- WORK REQUEST -
Write out, precisely and in full, each line of the material.

- MATERIAL SHOWN -
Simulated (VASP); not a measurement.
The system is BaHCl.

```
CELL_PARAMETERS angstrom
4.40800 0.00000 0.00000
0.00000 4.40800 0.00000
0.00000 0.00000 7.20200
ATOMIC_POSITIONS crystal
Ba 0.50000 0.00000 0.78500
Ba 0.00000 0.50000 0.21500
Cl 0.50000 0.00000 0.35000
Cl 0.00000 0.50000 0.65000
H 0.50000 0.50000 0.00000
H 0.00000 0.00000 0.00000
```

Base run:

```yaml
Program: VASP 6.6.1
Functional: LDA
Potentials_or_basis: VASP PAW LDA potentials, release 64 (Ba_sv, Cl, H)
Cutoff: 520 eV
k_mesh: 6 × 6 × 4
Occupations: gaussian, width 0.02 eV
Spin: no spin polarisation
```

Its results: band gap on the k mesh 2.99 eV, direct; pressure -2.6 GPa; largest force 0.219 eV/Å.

- SOLUTION -
Simulated (VASP); not a measurement.
The system is BaHCl.

```
CELL_PARAMETERS angstrom
4.40800 0.00000 0.00000
0.00000 4.40800 0.00000
0.00000 0.00000 7.20200
ATOMIC_POSITIONS crystal
Ba 0.50000 0.00000 0.78500
Ba 0.00000 0.50000 0.21500
Cl 0.50000 0.00000 0.35000
Cl 0.00000 0.50000 0.65000
H 0.50000 0.50000 0.00000
H 0.00000 0.00000 0.00000
```

Base run:

```yaml
Program: VASP 6.6.1
Functional: LDA
Potentials_or_basis: VASP PAW LDA potentials, release 64 (Ba_sv, Cl, H)
Cutoff: 520 eV
k_mesh: 6 × 6 × 4
Occupations: gaussian, width 0.02 eV
Spin: no spin polarisation
```

Its results: band gap on the k mesh 2.99 eV, direct; pressure -2.6 GPa; largest force 0.219 eV/Å.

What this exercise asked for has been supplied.